┌─ DATASET EXCERPTS

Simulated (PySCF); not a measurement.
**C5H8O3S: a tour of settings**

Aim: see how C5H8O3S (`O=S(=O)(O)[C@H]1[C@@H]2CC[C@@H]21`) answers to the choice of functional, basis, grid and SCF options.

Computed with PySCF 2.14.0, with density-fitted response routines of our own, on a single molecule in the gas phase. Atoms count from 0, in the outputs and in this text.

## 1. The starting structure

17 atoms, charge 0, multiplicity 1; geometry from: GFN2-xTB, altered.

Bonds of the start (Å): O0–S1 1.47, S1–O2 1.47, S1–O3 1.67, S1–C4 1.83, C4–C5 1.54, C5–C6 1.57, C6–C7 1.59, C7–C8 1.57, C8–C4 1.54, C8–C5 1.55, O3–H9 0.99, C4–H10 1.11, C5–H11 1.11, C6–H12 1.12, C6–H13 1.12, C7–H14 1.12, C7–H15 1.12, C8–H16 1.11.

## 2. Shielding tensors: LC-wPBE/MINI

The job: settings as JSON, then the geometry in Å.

└─

### ASSIGNED TASK
Take the stretch of lines above from the one containing "17 atoms, charge" through the one containing "## 2. Shielding tensors: LC-wPBE/MINI" and repeat it exactly, adding no other line.

### EXERCISE OUTPUT
17 atoms, charge 0, multiplicity 1; geometry from: GFN2-xTB, altered.

Bonds of the start (Å): O0–S1 1.47, S1–O2 1.47, S1–O3 1.67, S1–C4 1.83, C4–C5 1.54, C5–C6 1.57, C6–C7 1.59, C7–C8 1.57, C8–C4 1.54, C8–C5 1.55, O3–H9 0.99, C4–H10 1.11, C5–H11 1.11, C6–H12 1.12, C6–H13 1.12, C7–H14 1.12, C7–H15 1.12, C8–H16 1.11.

## 2. Shielding tensors: LC-wPBE/MINI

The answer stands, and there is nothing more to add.